## WORK INSTRUCTION
Quote exactly the lines spanning from the top of the data below to the line that contains "# F8Os2Ba2, a", including both.

## PROVIDED MATERIAL
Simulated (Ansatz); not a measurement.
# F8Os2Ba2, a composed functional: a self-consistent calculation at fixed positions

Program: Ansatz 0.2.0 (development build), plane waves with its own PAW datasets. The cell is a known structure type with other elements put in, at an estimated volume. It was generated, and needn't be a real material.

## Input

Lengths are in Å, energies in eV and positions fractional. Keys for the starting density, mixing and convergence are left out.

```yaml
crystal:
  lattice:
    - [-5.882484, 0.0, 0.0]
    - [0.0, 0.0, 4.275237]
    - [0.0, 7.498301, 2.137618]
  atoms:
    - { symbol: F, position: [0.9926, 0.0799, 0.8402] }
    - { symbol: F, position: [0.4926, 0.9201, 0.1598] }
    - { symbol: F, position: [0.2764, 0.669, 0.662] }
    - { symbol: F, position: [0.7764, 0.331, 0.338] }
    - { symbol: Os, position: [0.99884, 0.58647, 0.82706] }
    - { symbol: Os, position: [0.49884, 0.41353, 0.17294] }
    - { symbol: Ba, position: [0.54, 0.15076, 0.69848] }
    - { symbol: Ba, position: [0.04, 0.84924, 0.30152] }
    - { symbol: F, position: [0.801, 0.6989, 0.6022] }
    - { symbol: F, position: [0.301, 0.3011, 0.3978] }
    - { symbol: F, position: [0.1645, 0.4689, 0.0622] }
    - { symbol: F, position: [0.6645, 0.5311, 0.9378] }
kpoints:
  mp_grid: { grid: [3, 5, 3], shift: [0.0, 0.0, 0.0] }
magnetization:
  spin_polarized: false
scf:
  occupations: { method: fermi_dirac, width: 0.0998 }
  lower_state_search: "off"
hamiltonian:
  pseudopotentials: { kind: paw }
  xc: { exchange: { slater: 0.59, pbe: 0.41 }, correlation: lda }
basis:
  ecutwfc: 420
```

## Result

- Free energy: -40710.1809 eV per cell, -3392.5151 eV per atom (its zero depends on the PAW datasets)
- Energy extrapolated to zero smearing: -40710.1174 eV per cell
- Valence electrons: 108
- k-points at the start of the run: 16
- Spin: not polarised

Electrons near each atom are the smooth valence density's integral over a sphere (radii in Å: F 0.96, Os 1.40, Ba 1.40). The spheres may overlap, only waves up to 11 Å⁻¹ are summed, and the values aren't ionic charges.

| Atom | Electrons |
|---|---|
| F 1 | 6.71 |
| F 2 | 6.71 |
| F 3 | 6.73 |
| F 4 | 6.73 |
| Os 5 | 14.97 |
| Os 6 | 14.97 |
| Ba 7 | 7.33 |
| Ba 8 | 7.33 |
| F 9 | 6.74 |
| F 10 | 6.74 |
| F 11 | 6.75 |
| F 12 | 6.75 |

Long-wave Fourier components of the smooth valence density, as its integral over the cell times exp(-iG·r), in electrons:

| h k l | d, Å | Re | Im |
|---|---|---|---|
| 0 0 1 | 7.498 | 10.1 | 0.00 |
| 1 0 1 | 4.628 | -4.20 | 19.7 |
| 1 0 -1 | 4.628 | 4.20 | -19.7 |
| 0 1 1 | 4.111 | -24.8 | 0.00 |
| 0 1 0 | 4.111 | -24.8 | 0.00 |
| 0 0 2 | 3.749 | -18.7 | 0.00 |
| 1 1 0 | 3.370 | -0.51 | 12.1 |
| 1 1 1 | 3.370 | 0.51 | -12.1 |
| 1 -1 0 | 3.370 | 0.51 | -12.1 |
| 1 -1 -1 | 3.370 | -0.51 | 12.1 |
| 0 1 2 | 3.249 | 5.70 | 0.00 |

## WRITTEN ANSWER
Simulated (Ansatz); not a measurement.
# F8Os2Ba2, a composed functional: a self-consistent calculation at fixed positions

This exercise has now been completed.